### Required action
Give again, word for word, each line from the top of the listing through the line that holds "### Step 6.".

### Given information

--- START ---

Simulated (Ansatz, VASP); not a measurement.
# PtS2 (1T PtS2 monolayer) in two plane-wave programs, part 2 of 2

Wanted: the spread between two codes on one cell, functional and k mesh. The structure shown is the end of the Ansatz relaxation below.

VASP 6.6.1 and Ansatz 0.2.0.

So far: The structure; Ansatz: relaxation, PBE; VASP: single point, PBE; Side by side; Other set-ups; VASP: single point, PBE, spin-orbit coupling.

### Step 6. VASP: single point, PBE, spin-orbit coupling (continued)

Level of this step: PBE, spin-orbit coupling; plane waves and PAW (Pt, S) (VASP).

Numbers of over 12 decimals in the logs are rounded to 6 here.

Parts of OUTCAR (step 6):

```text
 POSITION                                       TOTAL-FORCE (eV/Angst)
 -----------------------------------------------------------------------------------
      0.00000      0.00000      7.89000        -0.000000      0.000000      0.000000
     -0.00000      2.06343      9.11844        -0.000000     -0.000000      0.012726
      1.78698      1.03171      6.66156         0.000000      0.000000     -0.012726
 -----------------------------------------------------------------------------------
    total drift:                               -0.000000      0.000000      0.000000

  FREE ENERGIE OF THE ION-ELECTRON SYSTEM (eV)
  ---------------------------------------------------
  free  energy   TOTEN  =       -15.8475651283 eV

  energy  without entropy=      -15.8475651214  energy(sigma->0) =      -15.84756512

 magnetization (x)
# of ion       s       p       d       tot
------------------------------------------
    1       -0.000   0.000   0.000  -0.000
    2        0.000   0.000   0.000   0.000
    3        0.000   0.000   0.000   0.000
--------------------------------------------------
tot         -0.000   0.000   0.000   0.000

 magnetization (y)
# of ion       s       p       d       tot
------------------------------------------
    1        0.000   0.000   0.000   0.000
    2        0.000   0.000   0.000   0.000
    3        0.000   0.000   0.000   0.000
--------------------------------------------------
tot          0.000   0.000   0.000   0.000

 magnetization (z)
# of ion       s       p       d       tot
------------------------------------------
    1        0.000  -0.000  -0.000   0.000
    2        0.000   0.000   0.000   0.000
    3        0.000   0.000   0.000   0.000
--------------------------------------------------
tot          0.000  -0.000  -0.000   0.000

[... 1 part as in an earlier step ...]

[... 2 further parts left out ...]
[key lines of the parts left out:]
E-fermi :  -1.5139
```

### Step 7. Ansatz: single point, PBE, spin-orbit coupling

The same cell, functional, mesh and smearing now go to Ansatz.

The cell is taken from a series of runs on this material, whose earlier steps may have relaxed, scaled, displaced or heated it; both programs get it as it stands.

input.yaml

--- END ---

### Solution
Simulated (Ansatz, VASP); not a measurement.
# PtS2 (1T PtS2 monolayer) in two plane-wave programs, part 2 of 2

Wanted: the spread between two codes on one cell, functional and k mesh. The structure shown is the end of the Ansatz relaxation below.

VASP 6.6.1 and Ansatz 0.2.0.

So far: The structure; Ansatz: relaxation, PBE; VASP: single point, PBE; Side by side; Other set-ups; VASP: single point, PBE, spin-orbit coupling.

### Step 6. VASP: single point, PBE, spin-orbit coupling (continued)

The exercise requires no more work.